WORK TASK | Transcribe exactly the first line of the listing below and each line that follows it, ending with the line that contains "The 7 runs differ", and omit the remainder.

INFORMATION GIVEN |
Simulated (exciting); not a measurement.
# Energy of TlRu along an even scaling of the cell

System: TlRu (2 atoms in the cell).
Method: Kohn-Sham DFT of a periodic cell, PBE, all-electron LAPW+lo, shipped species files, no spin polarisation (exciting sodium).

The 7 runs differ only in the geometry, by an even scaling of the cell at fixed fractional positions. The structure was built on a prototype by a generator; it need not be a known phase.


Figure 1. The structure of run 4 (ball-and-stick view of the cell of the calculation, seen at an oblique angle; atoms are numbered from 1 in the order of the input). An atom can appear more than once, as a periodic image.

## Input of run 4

EXERCISE SOLUTION |
Simulated (exciting); not a measurement.
# Energy of TlRu along an even scaling of the cell

System: TlRu (2 atoms in the cell).
Method: Kohn-Sham DFT of a periodic cell, PBE, all-electron LAPW+lo, shipped species files, no spin polarisation (exciting sodium).

The 7 runs differ only in the geometry, by an even scaling of the cell at fixed fractional positions. The structure was built on a prototype by a generator; it need not be a known phase.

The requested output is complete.